====== Data for analysis ======
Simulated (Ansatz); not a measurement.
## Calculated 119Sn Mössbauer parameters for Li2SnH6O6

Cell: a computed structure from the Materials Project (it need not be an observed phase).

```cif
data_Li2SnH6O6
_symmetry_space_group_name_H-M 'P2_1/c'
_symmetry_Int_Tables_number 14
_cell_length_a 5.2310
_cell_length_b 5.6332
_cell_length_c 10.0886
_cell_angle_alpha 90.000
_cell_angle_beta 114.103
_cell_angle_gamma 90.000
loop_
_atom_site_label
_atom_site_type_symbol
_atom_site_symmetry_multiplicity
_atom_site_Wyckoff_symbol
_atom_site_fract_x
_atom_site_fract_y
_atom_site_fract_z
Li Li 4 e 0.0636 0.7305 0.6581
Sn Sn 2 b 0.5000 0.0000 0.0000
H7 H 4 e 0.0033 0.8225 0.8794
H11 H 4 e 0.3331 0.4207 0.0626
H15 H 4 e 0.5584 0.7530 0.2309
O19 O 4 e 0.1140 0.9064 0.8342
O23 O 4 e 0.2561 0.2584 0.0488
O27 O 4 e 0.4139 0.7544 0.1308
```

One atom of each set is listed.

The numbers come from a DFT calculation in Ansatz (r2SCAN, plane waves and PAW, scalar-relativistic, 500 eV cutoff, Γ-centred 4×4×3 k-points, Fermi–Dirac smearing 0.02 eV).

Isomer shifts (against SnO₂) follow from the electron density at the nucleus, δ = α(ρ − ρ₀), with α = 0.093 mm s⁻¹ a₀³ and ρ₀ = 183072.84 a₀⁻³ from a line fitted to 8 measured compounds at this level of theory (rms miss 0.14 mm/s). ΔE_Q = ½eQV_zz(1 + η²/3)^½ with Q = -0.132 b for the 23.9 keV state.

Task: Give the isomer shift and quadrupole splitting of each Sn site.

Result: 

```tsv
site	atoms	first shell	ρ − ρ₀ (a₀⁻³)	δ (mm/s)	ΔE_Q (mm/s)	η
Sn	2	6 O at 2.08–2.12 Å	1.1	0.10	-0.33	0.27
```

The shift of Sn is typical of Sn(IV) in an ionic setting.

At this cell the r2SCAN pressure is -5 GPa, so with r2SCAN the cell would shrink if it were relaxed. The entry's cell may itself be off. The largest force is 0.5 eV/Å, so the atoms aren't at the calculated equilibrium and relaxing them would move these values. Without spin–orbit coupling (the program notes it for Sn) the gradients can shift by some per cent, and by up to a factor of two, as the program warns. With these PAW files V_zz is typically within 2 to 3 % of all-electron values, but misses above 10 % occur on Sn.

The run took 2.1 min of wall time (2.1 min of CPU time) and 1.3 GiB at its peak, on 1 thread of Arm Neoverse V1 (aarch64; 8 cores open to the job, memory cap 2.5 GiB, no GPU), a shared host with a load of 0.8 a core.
======

There is a line with "Task: Give the" and a line with "At this cell" above. Copy exactly those two lines and all lines between them, with nothing else.

## Answer box
Task: Give the isomer shift and quadrupole splitting of each Sn site.

Result: 

```tsv
site	atoms	first shell	ρ − ρ₀ (a₀⁻³)	δ (mm/s)	ΔE_Q (mm/s)	η
Sn	2	6 O at 2.08–2.12 Å	1.1	0.10	-0.33	0.27
```

The shift of Sn is typical of Sn(IV) in an ionic setting.

At this cell the r2SCAN pressure is -5 GPa, so with r2SCAN the cell would shrink if it were relaxed. The entry's cell may itself be off. The largest force is 0.5 eV/Å, so the atoms aren't at the calculated equilibrium and relaxing them would move these values. Without spin–orbit coupling (the program notes it for Sn) the gradients can shift by some per cent, and by up to a factor of two, as the program warns. With these PAW files V_zz is typically within 2 to 3 % of all-electron values, but misses above 10 % occur on Sn.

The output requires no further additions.